#### [Exercise]
Exactly as written, restate the material below from its first line through the line containing "Input file for", and stop there.

#### [Material shown]
##############################

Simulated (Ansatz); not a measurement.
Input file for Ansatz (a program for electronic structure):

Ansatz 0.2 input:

##############################

#### [Answer box]
Simulated (Ansatz); not a measurement.
Input file for Ansatz (a program for electronic structure):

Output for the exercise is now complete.